● **Records provided**:
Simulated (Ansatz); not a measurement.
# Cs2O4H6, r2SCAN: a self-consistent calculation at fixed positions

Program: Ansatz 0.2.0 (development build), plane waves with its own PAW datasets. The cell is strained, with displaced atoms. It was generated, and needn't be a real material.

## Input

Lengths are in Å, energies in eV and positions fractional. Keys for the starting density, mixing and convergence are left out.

● **Work item**: Give back the material above without altering a single word.

● **Exercise solution**:
Simulated (Ansatz); not a measurement.
# Cs2O4H6, r2SCAN: a self-consistent calculation at fixed positions

Program: Ansatz 0.2.0 (development build), plane waves with its own PAW datasets. The cell is strained, with displaced atoms. It was generated, and needn't be a real material.

## Input

Lengths are in Å, energies in eV and positions fractional. Keys for the starting density, mixing and convergence are left out.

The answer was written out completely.